- _Work request_
Repeat the records below in their entirety, exactly.

*** Supplied information Section Begins ***
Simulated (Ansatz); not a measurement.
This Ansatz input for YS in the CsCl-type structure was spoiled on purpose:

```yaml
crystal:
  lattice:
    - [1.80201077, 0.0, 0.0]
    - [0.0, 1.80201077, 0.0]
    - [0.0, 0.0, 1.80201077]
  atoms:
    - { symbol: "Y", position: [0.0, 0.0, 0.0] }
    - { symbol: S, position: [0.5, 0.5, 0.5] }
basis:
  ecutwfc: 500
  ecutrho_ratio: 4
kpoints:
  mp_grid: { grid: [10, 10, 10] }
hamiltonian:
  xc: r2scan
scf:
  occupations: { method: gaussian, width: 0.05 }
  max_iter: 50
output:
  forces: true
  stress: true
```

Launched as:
*** Supplied information Section Ends ***

- _Exercise response_
Simulated (Ansatz); not a measurement.
This Ansatz input for YS in the CsCl-type structure was spoiled on purpose:

```yaml
crystal:
  lattice:
    - [1.80201077, 0.0, 0.0]
    - [0.0, 1.80201077, 0.0]
    - [0.0, 0.0, 1.80201077]
  atoms:
    - { symbol: "Y", position: [0.0, 0.0, 0.0] }
    - { symbol: S, position: [0.5, 0.5, 0.5] }
basis:
  ecutwfc: 500
  ecutrho_ratio: 4
kpoints:
  mp_grid: { grid: [10, 10, 10] }
hamiltonian:
  xc: r2scan
scf:
  occupations: { method: gaussian, width: 0.05 }
  max_iter: 50
output:
  forces: true
  stress: true
```

Launched as:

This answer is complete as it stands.